Activity> Retype the whole listing below precisely.

Record excerpts>
++++++

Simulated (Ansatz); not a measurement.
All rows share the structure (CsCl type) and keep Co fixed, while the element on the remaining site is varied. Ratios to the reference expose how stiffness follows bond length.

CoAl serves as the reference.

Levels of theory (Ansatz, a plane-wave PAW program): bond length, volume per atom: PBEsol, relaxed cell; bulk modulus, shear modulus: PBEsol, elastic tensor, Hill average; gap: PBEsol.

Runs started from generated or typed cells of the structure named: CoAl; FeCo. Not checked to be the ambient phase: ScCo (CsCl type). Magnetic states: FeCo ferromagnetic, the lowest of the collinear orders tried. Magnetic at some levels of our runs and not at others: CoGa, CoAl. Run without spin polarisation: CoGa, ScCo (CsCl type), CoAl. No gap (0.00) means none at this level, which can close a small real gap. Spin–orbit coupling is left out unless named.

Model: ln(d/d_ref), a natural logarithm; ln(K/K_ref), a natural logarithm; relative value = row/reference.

++++++

Task response>
Simulated (Ansatz); not a measurement.
All rows share the structure (CsCl type) and keep Co fixed, while the element on the remaining site is varied. Ratios to the reference expose how stiffness follows bond length.

CoAl serves as the reference.

Levels of theory (Ansatz, a plane-wave PAW program): bond length, volume per atom: PBEsol, relaxed cell; bulk modulus, shear modulus: PBEsol, elastic tensor, Hill average; gap: PBEsol.

Runs started from generated or typed cells of the structure named: CoAl; FeCo. Not checked to be the ambient phase: ScCo (CsCl type). Magnetic states: FeCo ferromagnetic, the lowest of the collinear orders tried. Magnetic at some levels of our runs and not at others: CoGa, CoAl. Run without spin polarisation: CoGa, ScCo (CsCl type), CoAl. No gap (0.00) means none at this level, which can close a small real gap. Spin–orbit coupling is left out unless named.

Model: ln(d/d_ref), a natural logarithm; ln(K/K_ref), a natural logarithm; relative value = row/reference.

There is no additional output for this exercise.